(GIVEN DATA):
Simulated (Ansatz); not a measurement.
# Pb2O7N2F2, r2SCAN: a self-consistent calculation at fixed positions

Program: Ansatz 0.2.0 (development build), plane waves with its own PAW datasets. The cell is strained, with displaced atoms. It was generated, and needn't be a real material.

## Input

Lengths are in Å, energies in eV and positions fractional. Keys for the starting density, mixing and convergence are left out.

(TASK ITEM): Show the data once more, exactly as it was written.

(TASK SOLUTION):
Simulated (Ansatz); not a measurement.
# Pb2O7N2F2, r2SCAN: a self-consistent calculation at fixed positions

Program: Ansatz 0.2.0 (development build), plane waves with its own PAW datasets. The cell is strained, with displaced atoms. It was generated, and needn't be a real material.

## Input

Lengths are in Å, energies in eV and positions fractional. Keys for the starting density, mixing and convergence are left out.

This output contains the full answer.